## Task item
Print the listing that follows, character for character.

## Data provided
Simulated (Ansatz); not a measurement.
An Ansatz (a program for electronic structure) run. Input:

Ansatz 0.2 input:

## Task solution
Simulated (Ansatz); not a measurement.
An Ansatz (a program for electronic structure) run. Input:

Ansatz 0.2 input:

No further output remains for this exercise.